(Beginning of Supplied entries)
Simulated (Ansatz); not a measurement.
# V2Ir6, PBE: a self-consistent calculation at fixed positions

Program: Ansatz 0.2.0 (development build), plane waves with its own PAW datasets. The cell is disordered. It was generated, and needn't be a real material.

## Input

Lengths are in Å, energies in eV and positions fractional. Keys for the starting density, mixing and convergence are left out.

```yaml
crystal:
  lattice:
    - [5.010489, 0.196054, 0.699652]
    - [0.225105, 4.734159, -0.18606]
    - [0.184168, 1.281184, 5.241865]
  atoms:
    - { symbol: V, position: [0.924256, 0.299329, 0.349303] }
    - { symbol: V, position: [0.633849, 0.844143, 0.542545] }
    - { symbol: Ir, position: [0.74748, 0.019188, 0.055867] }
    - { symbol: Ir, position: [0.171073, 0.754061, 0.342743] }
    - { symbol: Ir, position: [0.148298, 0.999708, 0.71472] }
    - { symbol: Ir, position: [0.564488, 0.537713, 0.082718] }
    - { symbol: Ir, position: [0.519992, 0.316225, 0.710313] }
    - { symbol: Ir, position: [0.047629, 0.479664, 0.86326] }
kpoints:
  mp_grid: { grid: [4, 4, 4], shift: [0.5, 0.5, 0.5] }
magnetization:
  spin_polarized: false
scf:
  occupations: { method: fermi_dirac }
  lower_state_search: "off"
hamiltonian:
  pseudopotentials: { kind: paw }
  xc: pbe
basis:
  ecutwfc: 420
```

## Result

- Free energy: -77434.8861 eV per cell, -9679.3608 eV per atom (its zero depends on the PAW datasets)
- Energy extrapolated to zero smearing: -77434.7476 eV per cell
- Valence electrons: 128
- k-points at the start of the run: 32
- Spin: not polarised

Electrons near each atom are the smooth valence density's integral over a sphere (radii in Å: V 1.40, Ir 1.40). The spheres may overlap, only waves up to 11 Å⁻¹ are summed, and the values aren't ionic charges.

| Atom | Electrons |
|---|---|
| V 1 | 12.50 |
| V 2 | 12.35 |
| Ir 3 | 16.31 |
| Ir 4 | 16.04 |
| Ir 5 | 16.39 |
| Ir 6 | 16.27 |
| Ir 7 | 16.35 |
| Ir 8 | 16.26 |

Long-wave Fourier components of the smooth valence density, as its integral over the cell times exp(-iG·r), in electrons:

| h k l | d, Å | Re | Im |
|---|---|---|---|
(End of Supplied entries)

**Action item:**
From the first line of the records above to the line that contains "- Free energy: -77434.8861", quote each line exactly.

**Answer section:**
Simulated (Ansatz); not a measurement.
# V2Ir6, PBE: a self-consistent calculation at fixed positions

Program: Ansatz 0.2.0 (development build), plane waves with its own PAW datasets. The cell is disordered. It was generated, and needn't be a real material.

## Input

Lengths are in Å, energies in eV and positions fractional. Keys for the starting density, mixing and convergence are left out.

```yaml
crystal:
  lattice:
    - [5.010489, 0.196054, 0.699652]
    - [0.225105, 4.734159, -0.18606]
    - [0.184168, 1.281184, 5.241865]
  atoms:
    - { symbol: V, position: [0.924256, 0.299329, 0.349303] }
    - { symbol: V, position: [0.633849, 0.844143, 0.542545] }
    - { symbol: Ir, position: [0.74748, 0.019188, 0.055867] }
    - { symbol: Ir, position: [0.171073, 0.754061, 0.342743] }
    - { symbol: Ir, position: [0.148298, 0.999708, 0.71472] }
    - { symbol: Ir, position: [0.564488, 0.537713, 0.082718] }
    - { symbol: Ir, position: [0.519992, 0.316225, 0.710313] }
    - { symbol: Ir, position: [0.047629, 0.479664, 0.86326] }
kpoints:
  mp_grid: { grid: [4, 4, 4], shift: [0.5, 0.5, 0.5] }
magnetization:
  spin_polarized: false
scf:
  occupations: { method: fermi_dirac }
  lower_state_search: "off"
hamiltonian:
  pseudopotentials: { kind: paw }
  xc: pbe
basis:
  ecutwfc: 420
```

## Result

- Free energy: -77434.8861 eV per cell, -9679.3608 eV per atom (its zero depends on the PAW datasets)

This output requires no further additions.